## Activity
Set down again exactly the lines of the listing below that fall between the line holding "Task: Density of states at the Fermi level?" and the line holding "Result: W (1 in the cell) 0.00.", inclusive.

::: Available data
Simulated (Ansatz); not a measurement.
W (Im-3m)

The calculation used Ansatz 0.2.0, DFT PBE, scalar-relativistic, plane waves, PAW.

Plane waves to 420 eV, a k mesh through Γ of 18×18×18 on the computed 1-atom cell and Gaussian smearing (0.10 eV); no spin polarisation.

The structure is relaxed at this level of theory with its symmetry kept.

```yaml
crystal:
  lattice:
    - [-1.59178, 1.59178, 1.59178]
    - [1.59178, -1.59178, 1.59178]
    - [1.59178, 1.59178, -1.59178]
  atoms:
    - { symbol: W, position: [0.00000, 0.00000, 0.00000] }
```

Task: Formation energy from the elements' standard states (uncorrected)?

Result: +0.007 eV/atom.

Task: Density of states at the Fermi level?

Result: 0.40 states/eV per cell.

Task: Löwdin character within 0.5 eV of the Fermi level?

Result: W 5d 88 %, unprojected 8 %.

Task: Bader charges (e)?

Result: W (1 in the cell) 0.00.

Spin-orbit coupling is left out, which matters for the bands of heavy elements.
::::::

## Answer space
Task: Density of states at the Fermi level?

Result: 0.40 states/eV per cell.

Task: Löwdin character within 0.5 eV of the Fermi level?

Result: W 5d 88 %, unprojected 8 %.

Task: Bader charges (e)?

Result: W (1 in the cell) 0.00.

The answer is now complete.